**Required action**
The entries that follow include a run beginning at the line with "Question: Which run used which functional?" and ending at the line with "Ansatz (an electronic-structure"; restate that run word for word and leave the rest out.

*** Opening Data extract ***

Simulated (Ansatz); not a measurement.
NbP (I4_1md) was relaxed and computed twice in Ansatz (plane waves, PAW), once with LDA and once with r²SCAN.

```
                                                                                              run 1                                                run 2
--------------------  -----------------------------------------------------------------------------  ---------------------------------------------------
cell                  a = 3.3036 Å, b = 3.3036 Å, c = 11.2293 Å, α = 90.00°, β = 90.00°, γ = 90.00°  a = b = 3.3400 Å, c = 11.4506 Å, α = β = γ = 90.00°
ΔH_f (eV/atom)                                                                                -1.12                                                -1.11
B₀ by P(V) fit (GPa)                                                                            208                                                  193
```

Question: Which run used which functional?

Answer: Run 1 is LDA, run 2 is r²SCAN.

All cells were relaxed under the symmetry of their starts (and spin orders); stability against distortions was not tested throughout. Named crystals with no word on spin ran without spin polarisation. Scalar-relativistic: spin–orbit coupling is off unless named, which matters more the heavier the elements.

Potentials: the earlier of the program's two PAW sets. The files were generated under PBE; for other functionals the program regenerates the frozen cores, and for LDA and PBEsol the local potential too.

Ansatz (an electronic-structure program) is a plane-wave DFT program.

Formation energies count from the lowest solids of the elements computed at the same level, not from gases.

*** Closing Data extract ***

**Answer box**
Question: Which run used which functional?

Answer: Run 1 is LDA, run 2 is r²SCAN.

All cells were relaxed under the symmetry of their starts (and spin orders); stability against distortions was not tested throughout. Named crystals with no word on spin ran without spin polarisation. Scalar-relativistic: spin–orbit coupling is off unless named, which matters more the heavier the elements.

Potentials: the earlier of the program's two PAW sets. The files were generated under PBE; for other functionals the program regenerates the frozen cores, and for LDA and PBEsol the local potential too.

Ansatz (an electronic-structure program) is a plane-wave DFT program.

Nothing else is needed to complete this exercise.